Segment Start: The data

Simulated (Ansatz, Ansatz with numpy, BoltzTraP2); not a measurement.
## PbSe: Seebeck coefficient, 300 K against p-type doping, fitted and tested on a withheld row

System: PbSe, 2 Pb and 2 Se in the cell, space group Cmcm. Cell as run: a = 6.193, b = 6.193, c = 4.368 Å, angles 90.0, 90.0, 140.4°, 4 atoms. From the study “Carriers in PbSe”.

Segment End: The data

- Task item
All of the data above should be reproduced word for word.

- Exercise output
Simulated (Ansatz, Ansatz with numpy, BoltzTraP2); not a measurement.
## PbSe: Seebeck coefficient, 300 K against p-type doping, fitted and tested on a withheld row

System: PbSe, 2 Pb and 2 Se in the cell, space group Cmcm. Cell as run: a = 6.193, b = 6.193, c = 4.368 Å, angles 90.0, 90.0, 140.4°, 4 atoms. From the study “Carriers in PbSe”.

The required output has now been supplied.